Exercise. When the line containing "Task: Fit the" is reached, include it and end there; set down verbatim every line before it, starting at the top of the records.

Source data.
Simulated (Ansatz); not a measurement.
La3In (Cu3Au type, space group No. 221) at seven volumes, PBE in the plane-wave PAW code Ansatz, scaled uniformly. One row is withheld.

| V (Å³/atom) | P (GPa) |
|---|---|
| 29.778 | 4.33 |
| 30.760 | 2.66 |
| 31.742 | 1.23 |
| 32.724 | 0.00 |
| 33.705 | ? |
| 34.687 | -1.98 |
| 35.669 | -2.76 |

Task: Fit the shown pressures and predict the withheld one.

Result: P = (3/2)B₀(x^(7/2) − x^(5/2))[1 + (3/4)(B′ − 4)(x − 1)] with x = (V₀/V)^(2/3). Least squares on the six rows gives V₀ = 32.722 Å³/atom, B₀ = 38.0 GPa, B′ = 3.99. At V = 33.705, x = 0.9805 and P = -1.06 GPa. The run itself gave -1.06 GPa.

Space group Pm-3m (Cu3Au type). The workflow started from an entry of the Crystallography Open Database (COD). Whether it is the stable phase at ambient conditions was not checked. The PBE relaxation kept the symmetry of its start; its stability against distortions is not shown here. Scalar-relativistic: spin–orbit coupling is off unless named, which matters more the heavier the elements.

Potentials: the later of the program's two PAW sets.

Solution.
Simulated (Ansatz); not a measurement.
La3In (Cu3Au type, space group No. 221) at seven volumes, PBE in the plane-wave PAW code Ansatz, scaled uniformly. One row is withheld.

| V (Å³/atom) | P (GPa) |
|---|---|
| 29.778 | 4.33 |
| 30.760 | 2.66 |
| 31.742 | 1.23 |
| 32.724 | 0.00 |
| 33.705 | ? |
| 34.687 | -1.98 |
| 35.669 | -2.76 |

Task: Fit the shown pressures and predict the withheld one.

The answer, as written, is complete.